WORK INSTRUCTION: Every line of the data is to be retyped exactly.

SUPPLIED RECORDS:
+===+
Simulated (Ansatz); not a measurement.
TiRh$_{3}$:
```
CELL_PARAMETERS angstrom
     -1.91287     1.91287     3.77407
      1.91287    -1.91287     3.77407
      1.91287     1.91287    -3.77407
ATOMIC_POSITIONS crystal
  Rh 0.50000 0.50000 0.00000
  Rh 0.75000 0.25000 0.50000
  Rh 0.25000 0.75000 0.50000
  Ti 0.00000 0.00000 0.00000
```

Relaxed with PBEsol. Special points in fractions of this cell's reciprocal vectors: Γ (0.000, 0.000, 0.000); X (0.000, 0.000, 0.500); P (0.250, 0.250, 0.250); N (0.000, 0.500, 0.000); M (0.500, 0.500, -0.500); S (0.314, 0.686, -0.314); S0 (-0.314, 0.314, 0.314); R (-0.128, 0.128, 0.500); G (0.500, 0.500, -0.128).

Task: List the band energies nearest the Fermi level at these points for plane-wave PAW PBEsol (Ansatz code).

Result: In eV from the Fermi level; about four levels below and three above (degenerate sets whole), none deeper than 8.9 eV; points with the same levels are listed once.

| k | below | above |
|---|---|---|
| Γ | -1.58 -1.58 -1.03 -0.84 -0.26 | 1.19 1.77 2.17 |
+===+

RESPONSE:
Simulated (Ansatz); not a measurement.
TiRh$_{3}$:
```
CELL_PARAMETERS angstrom
     -1.91287     1.91287     3.77407
      1.91287    -1.91287     3.77407
      1.91287     1.91287    -3.77407
ATOMIC_POSITIONS crystal
  Rh 0.50000 0.50000 0.00000
  Rh 0.75000 0.25000 0.50000
  Rh 0.25000 0.75000 0.50000
  Ti 0.00000 0.00000 0.00000
```

Relaxed with PBEsol. Special points in fractions of this cell's reciprocal vectors: Γ (0.000, 0.000, 0.000); X (0.000, 0.000, 0.500); P (0.250, 0.250, 0.250); N (0.000, 0.500, 0.000); M (0.500, 0.500, -0.500); S (0.314, 0.686, -0.314); S0 (-0.314, 0.314, 0.314); R (-0.128, 0.128, 0.500); G (0.500, 0.500, -0.128).

Task: List the band energies nearest the Fermi level at these points for plane-wave PAW PBEsol (Ansatz code).

Result: In eV from the Fermi level; about four levels below and three above (degenerate sets whole), none deeper than 8.9 eV; points with the same levels are listed once.

| k | below | above |
|---|---|---|
| Γ | -1.58 -1.58 -1.03 -0.84 -0.26 | 1.19 1.77 2.17 |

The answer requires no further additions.